================================
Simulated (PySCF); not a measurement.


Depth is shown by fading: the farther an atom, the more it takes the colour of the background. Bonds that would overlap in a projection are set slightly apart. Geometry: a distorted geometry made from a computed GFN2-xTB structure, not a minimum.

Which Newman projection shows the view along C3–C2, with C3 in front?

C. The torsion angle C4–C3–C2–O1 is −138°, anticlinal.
================================

Your answer should consist of the material above, written out word for word.

Simulated (PySCF); not a measurement.


Depth is shown by fading: the farther an atom, the more it takes the colour of the background. Bonds that would overlap in a projection are set slightly apart. Geometry: a distorted geometry made from a computed GFN2-xTB structure, not a minimum.

Which Newman projection shows the view along C3–C2, with C3 in front?

C. The torsion angle C4–C3–C2–O1 is −138°, anticlinal.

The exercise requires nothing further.